ACTIVITY: Lines from the top of the entries through the line that has "7.00 eV (177" must be duplicated exactly, and no others.

= Beginning of Section =

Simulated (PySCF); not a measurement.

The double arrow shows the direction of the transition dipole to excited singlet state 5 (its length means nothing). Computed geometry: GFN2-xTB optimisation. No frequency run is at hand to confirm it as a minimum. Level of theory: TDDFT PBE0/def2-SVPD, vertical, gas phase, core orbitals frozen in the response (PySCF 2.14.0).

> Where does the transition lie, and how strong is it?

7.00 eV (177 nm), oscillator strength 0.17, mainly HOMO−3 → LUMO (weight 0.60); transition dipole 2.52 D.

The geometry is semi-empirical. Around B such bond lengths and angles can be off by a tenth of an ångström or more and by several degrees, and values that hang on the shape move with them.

= End of Section =

EXERCISE RESPONSE:
Simulated (PySCF); not a measurement.

The double arrow shows the direction of the transition dipole to excited singlet state 5 (its length means nothing). Computed geometry: GFN2-xTB optimisation. No frequency run is at hand to confirm it as a minimum. Level of theory: TDDFT PBE0/def2-SVPD, vertical, gas phase, core orbitals frozen in the response (PySCF 2.14.0).

> Where does the transition lie, and how strong is it?

7.00 eV (177 nm), oscillator strength 0.17, mainly HOMO−3 → LUMO (weight 0.60); transition dipole 2.52 D.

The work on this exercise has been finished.